» REQUIRED ACTION
Retype, word for word, every line from the one holding "Quantum ESPRESSO 7.5;" through the one holding "The job ended" in the entries below, both included, and only those lines.

RECORDS SUPPLIED START

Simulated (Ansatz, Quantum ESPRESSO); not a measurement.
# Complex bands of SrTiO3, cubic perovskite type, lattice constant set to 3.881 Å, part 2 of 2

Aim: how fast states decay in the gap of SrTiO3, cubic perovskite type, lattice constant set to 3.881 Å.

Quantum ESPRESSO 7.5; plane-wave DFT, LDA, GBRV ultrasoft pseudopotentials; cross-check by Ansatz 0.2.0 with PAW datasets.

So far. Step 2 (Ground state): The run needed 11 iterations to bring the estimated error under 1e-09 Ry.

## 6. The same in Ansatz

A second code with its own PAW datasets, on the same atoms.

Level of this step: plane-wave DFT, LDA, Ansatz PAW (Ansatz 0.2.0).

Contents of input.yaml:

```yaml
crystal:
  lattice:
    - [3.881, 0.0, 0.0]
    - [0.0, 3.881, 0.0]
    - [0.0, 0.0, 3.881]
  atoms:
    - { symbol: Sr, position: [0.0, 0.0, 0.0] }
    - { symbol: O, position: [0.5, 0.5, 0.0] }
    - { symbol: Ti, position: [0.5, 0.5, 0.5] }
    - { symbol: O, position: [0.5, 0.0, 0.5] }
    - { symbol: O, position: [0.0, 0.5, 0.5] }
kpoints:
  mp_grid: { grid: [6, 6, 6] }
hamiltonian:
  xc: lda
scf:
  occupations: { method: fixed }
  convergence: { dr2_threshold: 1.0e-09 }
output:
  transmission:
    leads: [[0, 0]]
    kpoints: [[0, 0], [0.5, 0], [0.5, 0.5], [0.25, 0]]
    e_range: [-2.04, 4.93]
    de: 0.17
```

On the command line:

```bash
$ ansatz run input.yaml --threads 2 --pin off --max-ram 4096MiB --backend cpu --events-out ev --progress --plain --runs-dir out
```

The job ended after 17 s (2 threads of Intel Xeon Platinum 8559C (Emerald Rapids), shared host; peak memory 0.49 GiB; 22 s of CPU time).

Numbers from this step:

RECORDS SUPPLIED END

» EXERCISE RESPONSE
Quantum ESPRESSO 7.5; plane-wave DFT, LDA, GBRV ultrasoft pseudopotentials; cross-check by Ansatz 0.2.0 with PAW datasets.

So far. Step 2 (Ground state): The run needed 11 iterations to bring the estimated error under 1e-09 Ry.

## 6. The same in Ansatz

A second code with its own PAW datasets, on the same atoms.

Level of this step: plane-wave DFT, LDA, Ansatz PAW (Ansatz 0.2.0).

Contents of input.yaml:

```yaml
crystal:
  lattice:
    - [3.881, 0.0, 0.0]
    - [0.0, 3.881, 0.0]
    - [0.0, 0.0, 3.881]
  atoms:
    - { symbol: Sr, position: [0.0, 0.0, 0.0] }
    - { symbol: O, position: [0.5, 0.5, 0.0] }
    - { symbol: Ti, position: [0.5, 0.5, 0.5] }
    - { symbol: O, position: [0.5, 0.0, 0.5] }
    - { symbol: O, position: [0.0, 0.5, 0.5] }
kpoints:
  mp_grid: { grid: [6, 6, 6] }
hamiltonian:
  xc: lda
scf:
  occupations: { method: fixed }
  convergence: { dr2_threshold: 1.0e-09 }
output:
  transmission:
    leads: [[0, 0]]
    kpoints: [[0, 0], [0.5, 0], [0.5, 0.5], [0.25, 0]]
    e_range: [-2.04, 4.93]
    de: 0.17
```

On the command line:

```bash
$ ansatz run input.yaml --threads 2 --pin off --max-ram 4096MiB --backend cpu --events-out ev --progress --plain --runs-dir out
```

The job ended after 17 s (2 threads of Intel Xeon Platinum 8559C (Emerald Rapids), shared host; peak memory 0.49 GiB; 22 s of CPU time).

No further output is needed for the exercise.